[[ SOURCE INFORMATION open ]]
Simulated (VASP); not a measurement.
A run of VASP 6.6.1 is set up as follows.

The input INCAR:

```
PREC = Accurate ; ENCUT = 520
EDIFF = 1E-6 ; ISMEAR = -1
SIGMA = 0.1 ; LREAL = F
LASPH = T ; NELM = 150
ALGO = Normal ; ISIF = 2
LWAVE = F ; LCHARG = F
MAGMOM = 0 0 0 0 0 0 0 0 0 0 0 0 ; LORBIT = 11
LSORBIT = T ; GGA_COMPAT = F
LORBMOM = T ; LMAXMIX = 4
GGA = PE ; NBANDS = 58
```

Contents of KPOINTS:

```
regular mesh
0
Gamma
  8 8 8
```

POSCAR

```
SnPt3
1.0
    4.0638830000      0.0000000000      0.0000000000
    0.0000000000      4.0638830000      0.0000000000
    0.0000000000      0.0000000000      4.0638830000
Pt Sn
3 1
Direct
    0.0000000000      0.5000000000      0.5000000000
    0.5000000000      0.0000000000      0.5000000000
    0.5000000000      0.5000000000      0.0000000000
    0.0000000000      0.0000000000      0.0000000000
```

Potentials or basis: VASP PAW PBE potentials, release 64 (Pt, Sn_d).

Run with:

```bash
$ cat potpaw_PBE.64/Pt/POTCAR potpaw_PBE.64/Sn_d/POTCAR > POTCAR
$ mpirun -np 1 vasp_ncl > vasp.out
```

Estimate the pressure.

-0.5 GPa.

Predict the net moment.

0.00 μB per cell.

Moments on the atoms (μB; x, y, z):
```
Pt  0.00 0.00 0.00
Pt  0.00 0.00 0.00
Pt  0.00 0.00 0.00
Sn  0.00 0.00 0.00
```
[[ SOURCE INFORMATION closed ]]

▶ WORK TASK
Reproduce every entry shown above, precisely as it stands.

▶ TASK ANSWER
Simulated (VASP); not a measurement.
A run of VASP 6.6.1 is set up as follows.

The input INCAR:

```
PREC = Accurate ; ENCUT = 520
EDIFF = 1E-6 ; ISMEAR = -1
SIGMA = 0.1 ; LREAL = F
LASPH = T ; NELM = 150
ALGO = Normal ; ISIF = 2
LWAVE = F ; LCHARG = F
MAGMOM = 0 0 0 0 0 0 0 0 0 0 0 0 ; LORBIT = 11
LSORBIT = T ; GGA_COMPAT = F
LORBMOM = T ; LMAXMIX = 4
GGA = PE ; NBANDS = 58
```

Contents of KPOINTS:

```
regular mesh
0
Gamma
  8 8 8
```

POSCAR

```
SnPt3
1.0
    4.0638830000      0.0000000000      0.0000000000
    0.0000000000      4.0638830000      0.0000000000
    0.0000000000      0.0000000000      4.0638830000
Pt Sn
3 1
Direct
    0.0000000000      0.5000000000      0.5000000000
    0.5000000000      0.0000000000      0.5000000000
    0.5000000000      0.5000000000      0.0000000000
    0.0000000000      0.0000000000      0.0000000000
```

Potentials or basis: VASP PAW PBE potentials, release 64 (Pt, Sn_d).

Run with:

```bash
$ cat potpaw_PBE.64/Pt/POTCAR potpaw_PBE.64/Sn_d/POTCAR > POTCAR
$ mpirun -np 1 vasp_ncl > vasp.out
```

Estimate the pressure.

-0.5 GPa.

Predict the net moment.

0.00 μB per cell.

Moments on the atoms (μB; x, y, z):
```
Pt  0.00 0.00 0.00
Pt  0.00 0.00 0.00
Pt  0.00 0.00 0.00
Sn  0.00 0.00 0.00
```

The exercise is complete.